━━━ Stored data

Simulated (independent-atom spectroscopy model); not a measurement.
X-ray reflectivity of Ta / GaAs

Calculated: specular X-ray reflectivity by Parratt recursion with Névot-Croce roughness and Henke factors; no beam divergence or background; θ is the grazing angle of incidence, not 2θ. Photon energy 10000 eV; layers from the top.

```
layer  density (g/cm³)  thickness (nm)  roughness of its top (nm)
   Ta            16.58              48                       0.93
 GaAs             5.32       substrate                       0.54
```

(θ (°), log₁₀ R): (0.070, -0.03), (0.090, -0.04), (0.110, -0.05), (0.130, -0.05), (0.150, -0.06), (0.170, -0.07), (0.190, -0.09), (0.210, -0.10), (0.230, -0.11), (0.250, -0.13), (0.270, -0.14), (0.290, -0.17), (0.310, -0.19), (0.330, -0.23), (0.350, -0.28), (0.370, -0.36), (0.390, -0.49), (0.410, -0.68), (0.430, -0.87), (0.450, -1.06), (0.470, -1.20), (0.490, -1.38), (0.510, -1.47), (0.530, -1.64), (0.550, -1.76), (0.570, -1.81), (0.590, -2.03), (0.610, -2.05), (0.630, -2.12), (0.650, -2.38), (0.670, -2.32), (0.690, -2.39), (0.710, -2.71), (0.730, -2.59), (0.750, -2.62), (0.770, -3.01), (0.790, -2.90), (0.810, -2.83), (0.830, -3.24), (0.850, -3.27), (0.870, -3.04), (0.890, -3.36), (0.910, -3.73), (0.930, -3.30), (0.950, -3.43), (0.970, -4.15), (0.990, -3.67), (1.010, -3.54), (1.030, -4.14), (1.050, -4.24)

━━━━━━

■ Exercise ■
Please transcribe the records above in full, keeping every word.

■ Written solution ■
Simulated (independent-atom spectroscopy model); not a measurement.
X-ray reflectivity of Ta / GaAs

Calculated: specular X-ray reflectivity by Parratt recursion with Névot-Croce roughness and Henke factors; no beam divergence or background; θ is the grazing angle of incidence, not 2θ. Photon energy 10000 eV; layers from the top.

```
layer  density (g/cm³)  thickness (nm)  roughness of its top (nm)
   Ta            16.58              48                       0.93
 GaAs             5.32       substrate                       0.54
```

(θ (°), log₁₀ R): (0.070, -0.03), (0.090, -0.04), (0.110, -0.05), (0.130, -0.05), (0.150, -0.06), (0.170, -0.07), (0.190, -0.09), (0.210, -0.10), (0.230, -0.11), (0.250, -0.13), (0.270, -0.14), (0.290, -0.17), (0.310, -0.19), (0.330, -0.23), (0.350, -0.28), (0.370, -0.36), (0.390, -0.49), (0.410, -0.68), (0.430, -0.87), (0.450, -1.06), (0.470, -1.20), (0.490, -1.38), (0.510, -1.47), (0.530, -1.64), (0.550, -1.76), (0.570, -1.81), (0.590, -2.03), (0.610, -2.05), (0.630, -2.12), (0.650, -2.38), (0.670, -2.32), (0.690, -2.39), (0.710, -2.71), (0.730, -2.59), (0.750, -2.62), (0.770, -3.01), (0.790, -2.90), (0.810, -2.83), (0.830, -3.24), (0.850, -3.27), (0.870, -3.04), (0.890, -3.36), (0.910, -3.73), (0.930, -3.30), (0.950, -3.43), (0.970, -4.15), (0.990, -3.67), (1.010, -3.54), (1.030, -4.14), (1.050, -4.24)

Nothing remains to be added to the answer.